■ **MATERIAL SHOWN**:
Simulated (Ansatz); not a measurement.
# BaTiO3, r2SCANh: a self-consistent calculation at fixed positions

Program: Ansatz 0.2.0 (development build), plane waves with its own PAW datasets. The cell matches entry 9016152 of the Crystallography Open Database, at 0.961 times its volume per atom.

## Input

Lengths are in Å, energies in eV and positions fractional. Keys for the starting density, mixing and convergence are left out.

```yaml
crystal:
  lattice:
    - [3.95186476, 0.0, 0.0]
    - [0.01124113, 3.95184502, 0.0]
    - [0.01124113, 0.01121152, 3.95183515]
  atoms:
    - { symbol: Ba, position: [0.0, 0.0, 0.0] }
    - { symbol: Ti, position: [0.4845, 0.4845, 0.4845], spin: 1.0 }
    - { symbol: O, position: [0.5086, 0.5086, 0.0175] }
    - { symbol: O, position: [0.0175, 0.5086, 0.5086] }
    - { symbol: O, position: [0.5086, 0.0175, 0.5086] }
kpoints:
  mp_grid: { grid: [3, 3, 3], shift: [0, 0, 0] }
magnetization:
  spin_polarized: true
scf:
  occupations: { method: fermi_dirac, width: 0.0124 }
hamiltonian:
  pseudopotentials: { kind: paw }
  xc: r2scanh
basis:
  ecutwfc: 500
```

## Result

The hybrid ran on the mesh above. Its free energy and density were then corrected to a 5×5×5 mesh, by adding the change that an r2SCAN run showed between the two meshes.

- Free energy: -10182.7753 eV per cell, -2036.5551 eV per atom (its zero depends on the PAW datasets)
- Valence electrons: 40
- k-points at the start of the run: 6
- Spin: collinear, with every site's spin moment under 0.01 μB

■ **TASK ITEM**: Nothing but the exact lines from the start of the material through the line holding "# BaTiO3, r2SCANh: a", both included, belongs in the answer.

■ **PROBLEM SOLUTION**:
Simulated (Ansatz); not a measurement.
# BaTiO3, r2SCANh: a self-consistent calculation at fixed positions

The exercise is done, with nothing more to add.